..........
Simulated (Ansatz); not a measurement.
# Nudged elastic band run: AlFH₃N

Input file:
..........

Reproduce every line of the data without changing a word.

• Result
Simulated (Ansatz); not a measurement.
# Nudged elastic band run: AlFH₃N

Input file:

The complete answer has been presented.